> _Activity_
Output, word for word, every line from the start of the listing down to and including the line that contains "546.6 | 129 |"; include nothing else.

[Start of section]

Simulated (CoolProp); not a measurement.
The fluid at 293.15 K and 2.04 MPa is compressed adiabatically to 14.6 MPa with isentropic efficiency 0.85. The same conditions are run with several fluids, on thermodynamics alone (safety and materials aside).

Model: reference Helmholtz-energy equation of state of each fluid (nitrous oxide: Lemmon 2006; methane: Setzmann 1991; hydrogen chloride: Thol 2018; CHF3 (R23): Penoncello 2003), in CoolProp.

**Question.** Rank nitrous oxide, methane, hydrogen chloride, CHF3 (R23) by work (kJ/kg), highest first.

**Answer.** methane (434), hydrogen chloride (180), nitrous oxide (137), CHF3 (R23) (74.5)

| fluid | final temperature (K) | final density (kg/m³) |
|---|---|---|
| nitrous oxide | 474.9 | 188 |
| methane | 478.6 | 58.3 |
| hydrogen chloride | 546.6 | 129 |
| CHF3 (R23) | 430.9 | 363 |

[End of section]

> _Your solution_
Simulated (CoolProp); not a measurement.
The fluid at 293.15 K and 2.04 MPa is compressed adiabatically to 14.6 MPa with isentropic efficiency 0.85. The same conditions are run with several fluids, on thermodynamics alone (safety and materials aside).

Model: reference Helmholtz-energy equation of state of each fluid (nitrous oxide: Lemmon 2006; methane: Setzmann 1991; hydrogen chloride: Thol 2018; CHF3 (R23): Penoncello 2003), in CoolProp.

**Question.** Rank nitrous oxide, methane, hydrogen chloride, CHF3 (R23) by work (kJ/kg), highest first.

**Answer.** methane (434), hydrogen chloride (180), nitrous oxide (137), CHF3 (R23) (74.5)

| fluid | final temperature (K) | final density (kg/m³) |
|---|---|---|
| nitrous oxide | 474.9 | 188 |
| methane | 478.6 | 58.3 |
| hydrogen chloride | 546.6 | 129 |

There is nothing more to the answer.